- EXCERPTED DATA
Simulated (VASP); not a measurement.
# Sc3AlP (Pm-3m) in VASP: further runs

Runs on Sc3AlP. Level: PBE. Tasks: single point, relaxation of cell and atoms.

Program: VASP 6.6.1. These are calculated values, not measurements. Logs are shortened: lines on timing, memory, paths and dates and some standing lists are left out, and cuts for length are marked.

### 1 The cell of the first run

- WORK ITEM
Write down every entry exactly.

- TASK ANSWER
Simulated (VASP); not a measurement.
# Sc3AlP (Pm-3m) in VASP: further runs

Runs on Sc3AlP. Level: PBE. Tasks: single point, relaxation of cell and atoms.

Program: VASP 6.6.1. These are calculated values, not measurements. Logs are shortened: lines on timing, memory, paths and dates and some standing lists are left out, and cuts for length are marked.

### 1 The cell of the first run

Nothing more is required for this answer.